• _Supplied data_:
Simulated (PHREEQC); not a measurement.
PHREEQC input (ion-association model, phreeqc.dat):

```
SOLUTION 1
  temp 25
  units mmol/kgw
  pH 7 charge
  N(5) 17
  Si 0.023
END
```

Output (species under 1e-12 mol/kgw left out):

• _Work order_: Nothing is to be left out, and every entry is to be transcribed exactly.

• _Answer section_:
Simulated (PHREEQC); not a measurement.
PHREEQC input (ion-association model, phreeqc.dat):

```
SOLUTION 1
  temp 25
  units mmol/kgw
  pH 7 charge
  N(5) 17
  Si 0.023
END
```

Output (species under 1e-12 mol/kgw left out):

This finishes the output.